Print verbatim the opening line of the material and every subsequent line through the one containing "Unstrained: PBE gives".

Record excerpts =>
⁂
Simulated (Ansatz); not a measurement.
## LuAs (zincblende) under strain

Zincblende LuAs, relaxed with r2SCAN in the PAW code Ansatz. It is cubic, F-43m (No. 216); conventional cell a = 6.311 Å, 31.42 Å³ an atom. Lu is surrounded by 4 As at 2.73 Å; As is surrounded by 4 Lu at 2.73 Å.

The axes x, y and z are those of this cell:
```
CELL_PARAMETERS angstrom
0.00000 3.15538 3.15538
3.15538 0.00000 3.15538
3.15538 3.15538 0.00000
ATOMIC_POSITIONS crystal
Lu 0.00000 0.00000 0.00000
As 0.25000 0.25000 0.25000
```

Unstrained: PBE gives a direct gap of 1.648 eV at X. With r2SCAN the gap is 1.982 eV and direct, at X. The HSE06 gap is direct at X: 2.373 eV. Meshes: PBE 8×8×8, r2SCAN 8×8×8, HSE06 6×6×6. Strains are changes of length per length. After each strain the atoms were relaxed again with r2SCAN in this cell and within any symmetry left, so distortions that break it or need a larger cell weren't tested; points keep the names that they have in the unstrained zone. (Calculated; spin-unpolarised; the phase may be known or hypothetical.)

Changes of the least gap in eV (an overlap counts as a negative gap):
⁂

Written solution =>
Simulated (Ansatz); not a measurement.
## LuAs (zincblende) under strain

Zincblende LuAs, relaxed with r2SCAN in the PAW code Ansatz. It is cubic, F-43m (No. 216); conventional cell a = 6.311 Å, 31.42 Å³ an atom. Lu is surrounded by 4 As at 2.73 Å; As is surrounded by 4 Lu at 2.73 Å.

The axes x, y and z are those of this cell:
```
CELL_PARAMETERS angstrom
0.00000 3.15538 3.15538
3.15538 0.00000 3.15538
3.15538 3.15538 0.00000
ATOMIC_POSITIONS crystal
Lu 0.00000 0.00000 0.00000
As 0.25000 0.25000 0.25000
```

Unstrained: PBE gives a direct gap of 1.648 eV at X. With r2SCAN the gap is 1.982 eV and direct, at X. The HSE06 gap is direct at X: 2.373 eV. Meshes: PBE 8×8×8, r2SCAN 8×8×8, HSE06 6×6×6. Strains are changes of length per length. After each strain the atoms were relaxed again with r2SCAN in this cell and within any symmetry left, so distortions that break it or need a larger cell weren't tested; points keep the names that they have in the unstrained zone. (Calculated; spin-unpolarised; the phase may be known or hypothetical.)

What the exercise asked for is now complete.